#### [BRIEF]
Give back each line below verbatim.

#### [INFORMATION SHOWN]
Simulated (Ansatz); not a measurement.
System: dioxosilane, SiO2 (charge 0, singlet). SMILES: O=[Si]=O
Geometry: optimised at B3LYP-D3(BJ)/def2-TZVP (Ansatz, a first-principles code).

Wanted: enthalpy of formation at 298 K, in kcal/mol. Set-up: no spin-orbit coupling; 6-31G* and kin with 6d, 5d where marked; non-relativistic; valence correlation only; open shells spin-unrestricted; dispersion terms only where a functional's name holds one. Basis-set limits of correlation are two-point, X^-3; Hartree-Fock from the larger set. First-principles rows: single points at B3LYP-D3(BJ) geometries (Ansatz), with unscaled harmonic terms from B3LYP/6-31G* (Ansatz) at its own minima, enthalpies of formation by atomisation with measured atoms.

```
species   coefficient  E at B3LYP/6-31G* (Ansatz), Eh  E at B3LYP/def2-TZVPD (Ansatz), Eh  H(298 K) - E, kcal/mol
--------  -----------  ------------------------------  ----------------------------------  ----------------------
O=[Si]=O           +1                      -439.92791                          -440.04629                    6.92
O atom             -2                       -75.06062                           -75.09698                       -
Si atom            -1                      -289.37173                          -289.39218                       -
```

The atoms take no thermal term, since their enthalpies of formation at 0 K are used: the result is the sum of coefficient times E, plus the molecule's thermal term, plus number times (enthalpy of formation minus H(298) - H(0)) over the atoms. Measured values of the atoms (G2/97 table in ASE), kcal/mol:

#### [EXERCISE RESPONSE]
Simulated (Ansatz); not a measurement.
System: dioxosilane, SiO2 (charge 0, singlet). SMILES: O=[Si]=O
Geometry: optimised at B3LYP-D3(BJ)/def2-TZVP (Ansatz, a first-principles code).

Wanted: enthalpy of formation at 298 K, in kcal/mol. Set-up: no spin-orbit coupling; 6-31G* and kin with 6d, 5d where marked; non-relativistic; valence correlation only; open shells spin-unrestricted; dispersion terms only where a functional's name holds one. Basis-set limits of correlation are two-point, X^-3; Hartree-Fock from the larger set. First-principles rows: single points at B3LYP-D3(BJ) geometries (Ansatz), with unscaled harmonic terms from B3LYP/6-31G* (Ansatz) at its own minima, enthalpies of formation by atomisation with measured atoms.

```
species   coefficient  E at B3LYP/6-31G* (Ansatz), Eh  E at B3LYP/def2-TZVPD (Ansatz), Eh  H(298 K) - E, kcal/mol
--------  -----------  ------------------------------  ----------------------------------  ----------------------
O=[Si]=O           +1                      -439.92791                          -440.04629                    6.92
O atom             -2                       -75.06062                           -75.09698                       -
Si atom            -1                      -289.37173                          -289.39218                       -
```

The atoms take no thermal term, since their enthalpies of formation at 0 K are used: the result is the sum of coefficient times E, plus the molecule's thermal term, plus number times (enthalpy of formation minus H(298) - H(0)) over the atoms. Measured values of the atoms (G2/97 table in ASE), kcal/mol:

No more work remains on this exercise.